▸ Activity: Each entry must be reproduced precisely as it stands.

▸ Dataset records:
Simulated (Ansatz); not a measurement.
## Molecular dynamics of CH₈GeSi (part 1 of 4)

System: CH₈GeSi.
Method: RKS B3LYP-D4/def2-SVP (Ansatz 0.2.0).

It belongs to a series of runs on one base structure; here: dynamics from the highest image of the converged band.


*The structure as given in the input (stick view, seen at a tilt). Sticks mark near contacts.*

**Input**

▸ Answer area:
Simulated (Ansatz); not a measurement.
## Molecular dynamics of CH₈GeSi (part 1 of 4)

System: CH₈GeSi.
Method: RKS B3LYP-D4/def2-SVP (Ansatz 0.2.0).

It belongs to a series of runs on one base structure; here: dynamics from the highest image of the converged band.


*The structure as given in the input (stick view, seen at a tilt). Sticks mark near contacts.*

**Input**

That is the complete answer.